(Extracted data Opens)
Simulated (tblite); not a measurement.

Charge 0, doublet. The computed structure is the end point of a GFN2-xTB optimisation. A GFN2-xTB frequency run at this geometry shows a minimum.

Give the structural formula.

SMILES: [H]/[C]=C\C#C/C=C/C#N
(Extracted data Closes)

# Work request:
Each of the records should be written out precisely as given.

# Answer area:
Simulated (tblite); not a measurement.

Charge 0, doublet. The computed structure is the end point of a GFN2-xTB optimisation. A GFN2-xTB frequency run at this geometry shows a minimum.

Give the structural formula.

SMILES: [H]/[C]=C\C#C/C=C/C#N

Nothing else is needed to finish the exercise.